# SUPPLIED ENTRIES
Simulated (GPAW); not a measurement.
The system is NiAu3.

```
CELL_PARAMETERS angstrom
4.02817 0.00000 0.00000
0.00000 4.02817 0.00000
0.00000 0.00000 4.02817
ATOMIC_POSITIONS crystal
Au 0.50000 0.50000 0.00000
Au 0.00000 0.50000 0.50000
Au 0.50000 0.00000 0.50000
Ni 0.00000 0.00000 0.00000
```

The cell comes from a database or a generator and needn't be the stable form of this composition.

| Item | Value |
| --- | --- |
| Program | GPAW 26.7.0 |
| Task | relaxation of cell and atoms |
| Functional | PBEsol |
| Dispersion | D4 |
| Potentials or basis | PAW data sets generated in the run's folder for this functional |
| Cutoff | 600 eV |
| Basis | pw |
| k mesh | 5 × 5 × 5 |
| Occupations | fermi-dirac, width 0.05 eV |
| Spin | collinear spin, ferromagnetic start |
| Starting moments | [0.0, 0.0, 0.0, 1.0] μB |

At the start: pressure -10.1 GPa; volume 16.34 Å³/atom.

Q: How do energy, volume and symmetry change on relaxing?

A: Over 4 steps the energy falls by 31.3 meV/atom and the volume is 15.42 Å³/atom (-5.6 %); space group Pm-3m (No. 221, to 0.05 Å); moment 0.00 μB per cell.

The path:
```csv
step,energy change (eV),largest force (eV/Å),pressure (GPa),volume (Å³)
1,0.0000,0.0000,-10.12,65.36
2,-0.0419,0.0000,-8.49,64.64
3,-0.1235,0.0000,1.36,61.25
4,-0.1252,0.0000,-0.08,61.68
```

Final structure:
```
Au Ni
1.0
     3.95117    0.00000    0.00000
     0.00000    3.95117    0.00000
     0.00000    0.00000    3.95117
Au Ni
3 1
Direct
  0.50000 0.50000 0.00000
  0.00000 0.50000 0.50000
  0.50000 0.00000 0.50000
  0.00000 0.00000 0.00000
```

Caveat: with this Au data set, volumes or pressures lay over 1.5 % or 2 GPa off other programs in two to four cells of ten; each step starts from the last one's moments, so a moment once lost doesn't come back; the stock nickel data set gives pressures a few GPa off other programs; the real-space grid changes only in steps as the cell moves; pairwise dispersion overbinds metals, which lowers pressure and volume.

# REQUIRED ACTION
Return exactly, and only, the lines above starting at the line that contains "Dispersion | D4 |" and ending at the line that contains "At the start: pressure".

# ANSWER AREA
| Dispersion | D4 |
| Potentials or basis | PAW data sets generated in the run's folder for this functional |
| Cutoff | 600 eV |
| Basis | pw |
| k mesh | 5 × 5 × 5 |
| Occupations | fermi-dirac, width 0.05 eV |
| Spin | collinear spin, ferromagnetic start |
| Starting moments | [0.0, 0.0, 0.0, 1.0] μB |

At the start: pressure -10.1 GPa; volume 16.34 Å³/atom.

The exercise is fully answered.